#### The data

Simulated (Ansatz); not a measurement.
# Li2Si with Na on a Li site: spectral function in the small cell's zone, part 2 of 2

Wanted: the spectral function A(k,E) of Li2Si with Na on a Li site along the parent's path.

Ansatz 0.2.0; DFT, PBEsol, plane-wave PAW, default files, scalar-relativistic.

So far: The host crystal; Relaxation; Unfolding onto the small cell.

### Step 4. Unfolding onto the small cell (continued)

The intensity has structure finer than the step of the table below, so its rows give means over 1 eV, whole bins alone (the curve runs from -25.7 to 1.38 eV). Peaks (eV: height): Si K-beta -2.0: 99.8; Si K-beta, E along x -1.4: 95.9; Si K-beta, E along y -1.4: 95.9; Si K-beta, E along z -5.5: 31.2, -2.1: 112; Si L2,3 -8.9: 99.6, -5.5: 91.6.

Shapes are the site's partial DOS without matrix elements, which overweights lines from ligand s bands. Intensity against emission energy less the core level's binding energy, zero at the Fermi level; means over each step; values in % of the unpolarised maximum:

########

● **Assignment**:
What are the exact lines from the beginning of the material through the line containing "The intensity has"? Write out those lines alone.

● **Problem solution**:
Simulated (Ansatz); not a measurement.
# Li2Si with Na on a Li site: spectral function in the small cell's zone, part 2 of 2

Wanted: the spectral function A(k,E) of Li2Si with Na on a Li site along the parent's path.

Ansatz 0.2.0; DFT, PBEsol, plane-wave PAW, default files, scalar-relativistic.

So far: The host crystal; Relaxation; Unfolding onto the small cell.

### Step 4. Unfolding onto the small cell (continued)

The intensity has structure finer than the step of the table below, so its rows give means over 1 eV, whole bins alone (the curve runs from -25.7 to 1.38 eV). Peaks (eV: height): Si K-beta -2.0: 99.8; Si K-beta, E along x -1.4: 95.9; Si K-beta, E along y -1.4: 95.9; Si K-beta, E along z -5.5: 31.2, -2.1: 112; Si L2,3 -8.9: 99.6, -5.5: 91.6.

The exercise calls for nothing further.